TASK ITEM
Retype the data below, every word of it, exactly.

BEGIN MATERIAL SHOWN
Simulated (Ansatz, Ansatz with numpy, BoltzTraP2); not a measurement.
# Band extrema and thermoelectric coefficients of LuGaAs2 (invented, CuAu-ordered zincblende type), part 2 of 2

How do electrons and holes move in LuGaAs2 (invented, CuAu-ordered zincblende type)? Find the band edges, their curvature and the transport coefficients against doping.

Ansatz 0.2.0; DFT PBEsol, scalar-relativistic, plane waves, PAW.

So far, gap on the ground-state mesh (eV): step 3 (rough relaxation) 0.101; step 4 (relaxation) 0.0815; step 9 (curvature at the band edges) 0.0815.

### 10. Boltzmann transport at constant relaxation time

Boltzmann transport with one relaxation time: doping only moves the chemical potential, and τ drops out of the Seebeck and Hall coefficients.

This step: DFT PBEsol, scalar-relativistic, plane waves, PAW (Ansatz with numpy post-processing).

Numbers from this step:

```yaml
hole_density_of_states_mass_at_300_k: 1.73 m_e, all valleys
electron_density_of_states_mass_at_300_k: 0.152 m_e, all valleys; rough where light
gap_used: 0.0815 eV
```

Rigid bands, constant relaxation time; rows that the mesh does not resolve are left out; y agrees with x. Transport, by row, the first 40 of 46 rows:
END MATERIAL SHOWN

EXPECTED ANSWER
Simulated (Ansatz, Ansatz with numpy, BoltzTraP2); not a measurement.
# Band extrema and thermoelectric coefficients of LuGaAs2 (invented, CuAu-ordered zincblende type), part 2 of 2

How do electrons and holes move in LuGaAs2 (invented, CuAu-ordered zincblende type)? Find the band edges, their curvature and the transport coefficients against doping.

Ansatz 0.2.0; DFT PBEsol, scalar-relativistic, plane waves, PAW.

So far, gap on the ground-state mesh (eV): step 3 (rough relaxation) 0.101; step 4 (relaxation) 0.0815; step 9 (curvature at the band edges) 0.0815.

### 10. Boltzmann transport at constant relaxation time

Boltzmann transport with one relaxation time: doping only moves the chemical potential, and τ drops out of the Seebeck and Hall coefficients.

This step: DFT PBEsol, scalar-relativistic, plane waves, PAW (Ansatz with numpy post-processing).

Numbers from this step:

```yaml
hole_density_of_states_mass_at_300_k: 1.73 m_e, all valleys
electron_density_of_states_mass_at_300_k: 0.152 m_e, all valleys; rough where light
gap_used: 0.0815 eV
```

Rigid bands, constant relaxation time; rows that the mesh does not resolve are left out; y agrees with x. Transport, by row, the first 40 of 46 rows:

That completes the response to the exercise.